DATASET CONTENT:
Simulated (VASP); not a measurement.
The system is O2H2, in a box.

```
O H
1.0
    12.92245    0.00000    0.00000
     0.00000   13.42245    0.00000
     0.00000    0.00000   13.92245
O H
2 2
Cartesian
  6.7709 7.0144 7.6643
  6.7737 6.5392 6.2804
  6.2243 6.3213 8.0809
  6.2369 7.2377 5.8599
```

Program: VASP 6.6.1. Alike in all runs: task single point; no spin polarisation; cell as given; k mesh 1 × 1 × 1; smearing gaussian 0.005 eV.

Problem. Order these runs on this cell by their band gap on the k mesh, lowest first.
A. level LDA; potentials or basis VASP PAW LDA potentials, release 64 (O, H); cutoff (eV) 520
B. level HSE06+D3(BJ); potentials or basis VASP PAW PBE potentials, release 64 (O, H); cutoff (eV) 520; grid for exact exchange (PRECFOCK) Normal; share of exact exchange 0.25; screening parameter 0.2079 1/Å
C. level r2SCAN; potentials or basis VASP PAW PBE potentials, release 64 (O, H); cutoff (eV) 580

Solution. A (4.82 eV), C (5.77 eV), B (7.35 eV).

ASSIGNED TASK: Set down exactly the lines from the opening line of the material through the line in which "A. level LDA;" occurs, both included, and no other lines.

ANSWER SPACE:
Simulated (VASP); not a measurement.
The system is O2H2, in a box.

```
O H
1.0
    12.92245    0.00000    0.00000
     0.00000   13.42245    0.00000
     0.00000    0.00000   13.92245
O H
2 2
Cartesian
  6.7709 7.0144 7.6643
  6.7737 6.5392 6.2804
  6.2243 6.3213 8.0809
  6.2369 7.2377 5.8599
```

Program: VASP 6.6.1. Alike in all runs: task single point; no spin polarisation; cell as given; k mesh 1 × 1 × 1; smearing gaussian 0.005 eV.

Problem. Order these runs on this cell by their band gap on the k mesh, lowest first.
A. level LDA; potentials or basis VASP PAW LDA potentials, release 64 (O, H); cutoff (eV) 520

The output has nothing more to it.